STORED DATA:
——————————

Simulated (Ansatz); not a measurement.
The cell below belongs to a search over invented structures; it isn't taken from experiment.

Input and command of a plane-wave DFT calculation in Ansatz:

——————————

WORK INSTRUCTION:
Would you restate exactly the lines of the material above, from its opening line through the line with "The cell below", and output only those?

WRITTEN RESPONSE:
Simulated (Ansatz); not a measurement.
The cell below belongs to a search over invented structures; it isn't taken from experiment.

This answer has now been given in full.